> _Exercise_
Repeat the entries below exactly. Begin with the first line and end with the line that contains "It starts at".

> _Data extract_
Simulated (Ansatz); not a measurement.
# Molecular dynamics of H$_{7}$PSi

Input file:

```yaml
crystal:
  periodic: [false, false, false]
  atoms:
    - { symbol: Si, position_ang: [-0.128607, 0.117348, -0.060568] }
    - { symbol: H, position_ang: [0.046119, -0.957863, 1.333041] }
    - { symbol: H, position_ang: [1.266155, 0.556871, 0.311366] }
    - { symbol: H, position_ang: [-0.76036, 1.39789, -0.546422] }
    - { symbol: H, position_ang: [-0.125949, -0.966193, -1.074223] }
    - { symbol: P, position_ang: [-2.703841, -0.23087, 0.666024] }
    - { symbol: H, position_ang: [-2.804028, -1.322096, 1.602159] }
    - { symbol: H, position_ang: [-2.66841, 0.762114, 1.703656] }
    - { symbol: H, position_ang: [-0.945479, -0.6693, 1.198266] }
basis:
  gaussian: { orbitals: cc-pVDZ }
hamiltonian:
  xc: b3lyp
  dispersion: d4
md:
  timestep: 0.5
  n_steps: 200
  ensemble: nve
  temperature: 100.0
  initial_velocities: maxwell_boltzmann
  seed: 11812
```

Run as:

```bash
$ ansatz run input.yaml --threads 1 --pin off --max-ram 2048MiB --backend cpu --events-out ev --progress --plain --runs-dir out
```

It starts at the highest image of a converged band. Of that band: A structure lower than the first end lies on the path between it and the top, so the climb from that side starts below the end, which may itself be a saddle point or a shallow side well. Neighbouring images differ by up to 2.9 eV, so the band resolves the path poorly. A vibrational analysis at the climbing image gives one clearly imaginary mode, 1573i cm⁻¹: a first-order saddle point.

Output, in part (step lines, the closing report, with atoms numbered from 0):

> _Exercise solution_
Simulated (Ansatz); not a measurement.
# Molecular dynamics of H$_{7}$PSi

Input file:

```yaml
crystal:
  periodic: [false, false, false]
  atoms:
    - { symbol: Si, position_ang: [-0.128607, 0.117348, -0.060568] }
    - { symbol: H, position_ang: [0.046119, -0.957863, 1.333041] }
    - { symbol: H, position_ang: [1.266155, 0.556871, 0.311366] }
    - { symbol: H, position_ang: [-0.76036, 1.39789, -0.546422] }
    - { symbol: H, position_ang: [-0.125949, -0.966193, -1.074223] }
    - { symbol: P, position_ang: [-2.703841, -0.23087, 0.666024] }
    - { symbol: H, position_ang: [-2.804028, -1.322096, 1.602159] }
    - { symbol: H, position_ang: [-2.66841, 0.762114, 1.703656] }
    - { symbol: H, position_ang: [-0.945479, -0.6693, 1.198266] }
basis:
  gaussian: { orbitals: cc-pVDZ }
hamiltonian:
  xc: b3lyp
  dispersion: d4
md:
  timestep: 0.5
  n_steps: 200
  ensemble: nve
  temperature: 100.0
  initial_velocities: maxwell_boltzmann
  seed: 11812
```

Run as:

```bash
$ ansatz run input.yaml --threads 1 --pin off --max-ram 2048MiB --backend cpu --events-out ev --progress --plain --runs-dir out
```

It starts at the highest image of a converged band. Of that band: A structure lower than the first end lies on the path between it and the top, so the climb from that side starts below the end, which may itself be a saddle point or a shallow side well. Neighbouring images differ by up to 2.9 eV, so the band resolves the path poorly. A vibrational analysis at the climbing image gives one clearly imaginary mode, 1573i cm⁻¹: a first-order saddle point.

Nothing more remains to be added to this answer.